- **EXERCISE**: For this listing, the lines between the one holding "(part 4 of 4)**" and the one holding "geometry: force field.", inclusive, must be set down exactly.

- **AVAILABLE DATA**:
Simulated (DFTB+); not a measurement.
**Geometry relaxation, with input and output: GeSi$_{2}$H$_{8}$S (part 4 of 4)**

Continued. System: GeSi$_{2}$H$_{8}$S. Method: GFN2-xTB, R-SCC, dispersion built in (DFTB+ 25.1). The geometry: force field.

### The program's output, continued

- **EXERCISE ANSWER**:
**Geometry relaxation, with input and output: GeSi$_{2}$H$_{8}$S (part 4 of 4)**

Continued. System: GeSi$_{2}$H$_{8}$S. Method: GFN2-xTB, R-SCC, dispersion built in (DFTB+ 25.1). The geometry: force field.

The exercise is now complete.